START Data under study
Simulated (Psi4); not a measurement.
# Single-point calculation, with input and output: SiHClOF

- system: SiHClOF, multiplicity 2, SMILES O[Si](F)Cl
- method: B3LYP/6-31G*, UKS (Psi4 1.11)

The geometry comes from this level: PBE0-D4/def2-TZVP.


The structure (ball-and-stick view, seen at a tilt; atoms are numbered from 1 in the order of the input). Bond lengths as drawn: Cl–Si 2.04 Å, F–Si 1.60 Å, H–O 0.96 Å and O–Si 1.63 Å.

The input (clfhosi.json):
END Data under study

▶ [Work item]: Go through the listing and copy all of it exactly.

▶ [Exercise solution]:
Simulated (Psi4); not a measurement.
# Single-point calculation, with input and output: SiHClOF

- system: SiHClOF, multiplicity 2, SMILES O[Si](F)Cl
- method: B3LYP/6-31G*, UKS (Psi4 1.11)

The geometry comes from this level: PBE0-D4/def2-TZVP.


The structure (ball-and-stick view, seen at a tilt; atoms are numbered from 1 in the order of the input). Bond lengths as drawn: Cl–Si 2.04 Å, F–Si 1.60 Å, H–O 0.96 Å and O–Si 1.63 Å.

The input (clfhosi.json):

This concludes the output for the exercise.